# [Work instruction]
Repeat the data below word for word.

# [The data]
===============
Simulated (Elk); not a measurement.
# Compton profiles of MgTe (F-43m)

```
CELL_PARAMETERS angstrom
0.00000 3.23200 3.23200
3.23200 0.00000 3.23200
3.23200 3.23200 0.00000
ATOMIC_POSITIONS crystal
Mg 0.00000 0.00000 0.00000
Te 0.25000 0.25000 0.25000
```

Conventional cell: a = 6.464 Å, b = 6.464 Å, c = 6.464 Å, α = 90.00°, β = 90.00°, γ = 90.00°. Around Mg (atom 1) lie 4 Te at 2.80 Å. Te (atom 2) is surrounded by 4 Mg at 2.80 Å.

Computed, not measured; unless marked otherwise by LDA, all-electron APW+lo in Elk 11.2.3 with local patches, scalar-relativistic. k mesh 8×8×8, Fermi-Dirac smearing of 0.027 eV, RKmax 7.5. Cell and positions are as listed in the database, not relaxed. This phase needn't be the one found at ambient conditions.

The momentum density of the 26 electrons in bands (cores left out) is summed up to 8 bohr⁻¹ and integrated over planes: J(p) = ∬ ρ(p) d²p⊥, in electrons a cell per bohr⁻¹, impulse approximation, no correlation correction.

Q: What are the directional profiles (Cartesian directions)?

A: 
===============

# [Task response]
Simulated (Elk); not a measurement.
# Compton profiles of MgTe (F-43m)

```
CELL_PARAMETERS angstrom
0.00000 3.23200 3.23200
3.23200 0.00000 3.23200
3.23200 3.23200 0.00000
ATOMIC_POSITIONS crystal
Mg 0.00000 0.00000 0.00000
Te 0.25000 0.25000 0.25000
```

Conventional cell: a = 6.464 Å, b = 6.464 Å, c = 6.464 Å, α = 90.00°, β = 90.00°, γ = 90.00°. Around Mg (atom 1) lie 4 Te at 2.80 Å. Te (atom 2) is surrounded by 4 Mg at 2.80 Å.

Computed, not measured; unless marked otherwise by LDA, all-electron APW+lo in Elk 11.2.3 with local patches, scalar-relativistic. k mesh 8×8×8, Fermi-Dirac smearing of 0.027 eV, RKmax 7.5. Cell and positions are as listed in the database, not relaxed. This phase needn't be the one found at ambient conditions.

The momentum density of the 26 electrons in bands (cores left out) is summed up to 8 bohr⁻¹ and integrated over planes: J(p) = ∬ ρ(p) d²p⊥, in electrons a cell per bohr⁻¹, impulse approximation, no correlation correction.

Q: What are the directional profiles (Cartesian directions)?

A: 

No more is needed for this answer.